Assigned task: Set down the material exactly as given, please, from its first line through the line that includes "H15 | 0.00 |".

Data shown:
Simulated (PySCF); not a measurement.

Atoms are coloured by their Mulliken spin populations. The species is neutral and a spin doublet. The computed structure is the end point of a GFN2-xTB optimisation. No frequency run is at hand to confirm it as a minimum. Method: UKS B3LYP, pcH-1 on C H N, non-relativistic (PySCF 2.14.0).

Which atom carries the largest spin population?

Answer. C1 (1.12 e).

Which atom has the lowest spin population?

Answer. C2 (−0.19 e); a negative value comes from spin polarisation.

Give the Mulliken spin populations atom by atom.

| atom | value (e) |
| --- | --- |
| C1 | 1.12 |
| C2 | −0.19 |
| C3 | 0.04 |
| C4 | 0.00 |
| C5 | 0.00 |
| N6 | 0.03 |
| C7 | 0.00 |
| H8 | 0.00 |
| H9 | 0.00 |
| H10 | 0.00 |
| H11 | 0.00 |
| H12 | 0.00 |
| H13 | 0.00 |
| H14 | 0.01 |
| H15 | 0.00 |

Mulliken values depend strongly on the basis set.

Answer area:
Simulated (PySCF); not a measurement.

Atoms are coloured by their Mulliken spin populations. The species is neutral and a spin doublet. The computed structure is the end point of a GFN2-xTB optimisation. No frequency run is at hand to confirm it as a minimum. Method: UKS B3LYP, pcH-1 on C H N, non-relativistic (PySCF 2.14.0).

Which atom carries the largest spin population?

Answer. C1 (1.12 e).

Which atom has the lowest spin population?

Answer. C2 (−0.19 e); a negative value comes from spin polarisation.

Give the Mulliken spin populations atom by atom.

| atom | value (e) |
| --- | --- |
| C1 | 1.12 |
| C2 | −0.19 |
| C3 | 0.04 |
| C4 | 0.00 |
| C5 | 0.00 |
| N6 | 0.03 |
| C7 | 0.00 |
| H8 | 0.00 |
| H9 | 0.00 |
| H10 | 0.00 |
| H11 | 0.00 |
| H12 | 0.00 |
| H13 | 0.00 |
| H14 | 0.01 |
| H15 | 0.00 |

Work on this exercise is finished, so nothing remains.